Given entries:
—————
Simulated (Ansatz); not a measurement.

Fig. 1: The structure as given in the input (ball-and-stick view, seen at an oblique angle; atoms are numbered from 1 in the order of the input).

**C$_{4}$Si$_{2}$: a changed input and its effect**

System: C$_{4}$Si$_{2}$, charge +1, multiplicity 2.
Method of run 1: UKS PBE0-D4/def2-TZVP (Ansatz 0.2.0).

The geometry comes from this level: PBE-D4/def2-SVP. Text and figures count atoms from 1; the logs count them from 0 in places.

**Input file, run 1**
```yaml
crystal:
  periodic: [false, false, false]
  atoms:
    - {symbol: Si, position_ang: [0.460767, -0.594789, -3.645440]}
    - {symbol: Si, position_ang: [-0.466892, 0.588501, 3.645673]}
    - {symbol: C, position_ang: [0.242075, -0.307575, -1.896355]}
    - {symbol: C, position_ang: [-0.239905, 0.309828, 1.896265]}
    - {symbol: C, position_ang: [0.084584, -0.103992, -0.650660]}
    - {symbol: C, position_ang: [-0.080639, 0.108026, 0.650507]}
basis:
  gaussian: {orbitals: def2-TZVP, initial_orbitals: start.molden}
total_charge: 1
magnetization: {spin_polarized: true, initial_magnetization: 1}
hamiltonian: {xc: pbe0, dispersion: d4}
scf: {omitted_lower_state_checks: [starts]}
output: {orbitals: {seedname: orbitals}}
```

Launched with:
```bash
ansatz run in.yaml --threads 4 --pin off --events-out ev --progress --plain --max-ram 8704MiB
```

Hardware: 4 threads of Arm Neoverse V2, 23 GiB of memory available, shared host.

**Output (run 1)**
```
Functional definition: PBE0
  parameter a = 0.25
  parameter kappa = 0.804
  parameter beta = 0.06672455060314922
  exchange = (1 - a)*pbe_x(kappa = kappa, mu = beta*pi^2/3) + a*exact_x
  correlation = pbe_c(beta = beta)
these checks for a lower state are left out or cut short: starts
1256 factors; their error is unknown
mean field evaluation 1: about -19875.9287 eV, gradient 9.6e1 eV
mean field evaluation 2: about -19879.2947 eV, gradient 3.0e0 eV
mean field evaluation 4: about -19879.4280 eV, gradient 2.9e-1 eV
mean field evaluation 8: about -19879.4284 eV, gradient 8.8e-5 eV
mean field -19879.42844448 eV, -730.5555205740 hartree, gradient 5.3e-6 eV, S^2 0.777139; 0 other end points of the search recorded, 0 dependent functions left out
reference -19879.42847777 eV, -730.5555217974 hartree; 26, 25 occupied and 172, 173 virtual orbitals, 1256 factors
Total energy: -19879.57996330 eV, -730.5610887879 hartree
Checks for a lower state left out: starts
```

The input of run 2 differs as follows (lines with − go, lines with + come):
—————

Work task: All lines from the opening of the listing above through the line that contains "charge +1, multiplicity 2." should be given again exactly, and nothing more.

Response box:
Simulated (Ansatz); not a measurement.

Fig. 1: The structure as given in the input (ball-and-stick view, seen at an oblique angle; atoms are numbered from 1 in the order of the input).

**C$_{4}$Si$_{2}$: a changed input and its effect**

System: C$_{4}$Si$_{2}$, charge +1, multiplicity 2.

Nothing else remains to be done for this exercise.